◆ Task item
Begin at the top of the records and copy each line exactly. The line containing "Answer. E (0.0" is the last one to include.

*** Data section

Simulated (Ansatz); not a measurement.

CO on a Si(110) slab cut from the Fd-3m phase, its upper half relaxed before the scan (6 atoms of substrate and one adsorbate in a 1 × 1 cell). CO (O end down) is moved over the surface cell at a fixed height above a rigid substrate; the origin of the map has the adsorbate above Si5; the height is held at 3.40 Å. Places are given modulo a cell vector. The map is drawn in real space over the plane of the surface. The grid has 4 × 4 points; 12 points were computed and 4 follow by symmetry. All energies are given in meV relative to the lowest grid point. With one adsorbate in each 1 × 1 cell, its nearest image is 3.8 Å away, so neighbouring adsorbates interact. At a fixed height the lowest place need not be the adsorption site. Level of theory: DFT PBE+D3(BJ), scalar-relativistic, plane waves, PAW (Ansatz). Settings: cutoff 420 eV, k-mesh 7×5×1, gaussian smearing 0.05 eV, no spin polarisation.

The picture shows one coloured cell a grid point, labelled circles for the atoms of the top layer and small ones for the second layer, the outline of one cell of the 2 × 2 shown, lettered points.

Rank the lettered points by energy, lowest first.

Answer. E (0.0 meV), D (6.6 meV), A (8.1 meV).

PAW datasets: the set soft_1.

******

◆ Written reply
Simulated (Ansatz); not a measurement.

CO on a Si(110) slab cut from the Fd-3m phase, its upper half relaxed before the scan (6 atoms of substrate and one adsorbate in a 1 × 1 cell). CO (O end down) is moved over the surface cell at a fixed height above a rigid substrate; the origin of the map has the adsorbate above Si5; the height is held at 3.40 Å. Places are given modulo a cell vector. The map is drawn in real space over the plane of the surface. The grid has 4 × 4 points; 12 points were computed and 4 follow by symmetry. All energies are given in meV relative to the lowest grid point. With one adsorbate in each 1 × 1 cell, its nearest image is 3.8 Å away, so neighbouring adsorbates interact. At a fixed height the lowest place need not be the adsorption site. Level of theory: DFT PBE+D3(BJ), scalar-relativistic, plane waves, PAW (Ansatz). Settings: cutoff 420 eV, k-mesh 7×5×1, gaussian smearing 0.05 eV, no spin polarisation.

The picture shows one coloured cell a grid point, labelled circles for the atoms of the top layer and small ones for the second layer, the outline of one cell of the 2 × 2 shown, lettered points.

Rank the lettered points by energy, lowest first.

Answer. E (0.0 meV), D (6.6 meV), A (8.1 meV).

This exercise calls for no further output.